### [Brief]
Transcribe each record below character for character.

### [Information provided]
::::

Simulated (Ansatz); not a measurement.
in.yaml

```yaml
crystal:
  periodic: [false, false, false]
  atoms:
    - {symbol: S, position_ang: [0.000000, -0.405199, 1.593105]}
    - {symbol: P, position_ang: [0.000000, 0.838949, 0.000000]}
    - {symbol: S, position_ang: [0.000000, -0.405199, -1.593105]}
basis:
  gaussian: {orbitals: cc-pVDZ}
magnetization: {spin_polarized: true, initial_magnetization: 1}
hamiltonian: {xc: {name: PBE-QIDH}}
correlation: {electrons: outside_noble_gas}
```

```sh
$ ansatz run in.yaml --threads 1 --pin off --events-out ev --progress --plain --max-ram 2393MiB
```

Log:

::::

### [Your response]
Simulated (Ansatz); not a measurement.
in.yaml

```yaml
crystal:
  periodic: [false, false, false]
  atoms:
    - {symbol: S, position_ang: [0.000000, -0.405199, 1.593105]}
    - {symbol: P, position_ang: [0.000000, 0.838949, 0.000000]}
    - {symbol: S, position_ang: [0.000000, -0.405199, -1.593105]}
basis:
  gaussian: {orbitals: cc-pVDZ}
magnetization: {spin_polarized: true, initial_magnetization: 1}
hamiltonian: {xc: {name: PBE-QIDH}}
correlation: {electrons: outside_noble_gas}
```

```sh
$ ansatz run in.yaml --threads 1 --pin off --events-out ev --progress --plain --max-ram 2393MiB
```

Log:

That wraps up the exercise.